» **PROVIDED DATA**
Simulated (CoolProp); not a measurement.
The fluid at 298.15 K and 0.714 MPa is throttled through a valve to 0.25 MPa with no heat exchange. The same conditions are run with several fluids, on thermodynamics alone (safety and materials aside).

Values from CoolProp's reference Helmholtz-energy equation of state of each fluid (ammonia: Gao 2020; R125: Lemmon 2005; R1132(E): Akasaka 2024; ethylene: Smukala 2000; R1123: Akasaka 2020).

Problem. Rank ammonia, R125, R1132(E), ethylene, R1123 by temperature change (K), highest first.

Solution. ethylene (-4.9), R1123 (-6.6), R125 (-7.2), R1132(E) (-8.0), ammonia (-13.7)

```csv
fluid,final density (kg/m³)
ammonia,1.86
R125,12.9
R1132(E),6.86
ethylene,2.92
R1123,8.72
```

» **BRIEF**
Transcribe the whole listing with every word preserved.

» **ANSWER BOX**
Simulated (CoolProp); not a measurement.
The fluid at 298.15 K and 0.714 MPa is throttled through a valve to 0.25 MPa with no heat exchange. The same conditions are run with several fluids, on thermodynamics alone (safety and materials aside).

Values from CoolProp's reference Helmholtz-energy equation of state of each fluid (ammonia: Gao 2020; R125: Lemmon 2005; R1132(E): Akasaka 2024; ethylene: Smukala 2000; R1123: Akasaka 2020).

Problem. Rank ammonia, R125, R1132(E), ethylene, R1123 by temperature change (K), highest first.

Solution. ethylene (-4.9), R1123 (-6.6), R125 (-7.2), R1132(E) (-8.0), ammonia (-13.7)

```csv
fluid,final density (kg/m³)
ammonia,1.86
R125,12.9
R1132(E),6.86
ethylene,2.92
R1123,8.72
```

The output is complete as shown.